**Brief**
Transcribe the entire listing, keeping each word as it is.

**Data excerpts**
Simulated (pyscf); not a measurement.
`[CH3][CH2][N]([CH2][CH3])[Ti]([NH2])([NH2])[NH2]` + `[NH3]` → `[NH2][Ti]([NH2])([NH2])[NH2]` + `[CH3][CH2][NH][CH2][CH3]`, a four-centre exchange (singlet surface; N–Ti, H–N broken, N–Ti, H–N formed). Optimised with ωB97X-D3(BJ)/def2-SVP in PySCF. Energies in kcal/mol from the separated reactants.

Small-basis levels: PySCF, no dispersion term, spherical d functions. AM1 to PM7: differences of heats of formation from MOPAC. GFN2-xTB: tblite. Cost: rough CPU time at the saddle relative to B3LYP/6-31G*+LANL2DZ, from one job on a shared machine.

**Task result**
Simulated (pyscf); not a measurement.
`[CH3][CH2][N]([CH2][CH3])[Ti]([NH2])([NH2])[NH2]` + `[NH3]` → `[NH2][Ti]([NH2])([NH2])[NH2]` + `[CH3][CH2][NH][CH2][CH3]`, a four-centre exchange (singlet surface; N–Ti, H–N broken, N–Ti, H–N formed). Optimised with ωB97X-D3(BJ)/def2-SVP in PySCF. Energies in kcal/mol from the separated reactants.

Small-basis levels: PySCF, no dispersion term, spherical d functions. AM1 to PM7: differences of heats of formation from MOPAC. GFN2-xTB: tblite. Cost: rough CPU time at the saddle relative to B3LYP/6-31G*+LANL2DZ, from one job on a shared machine.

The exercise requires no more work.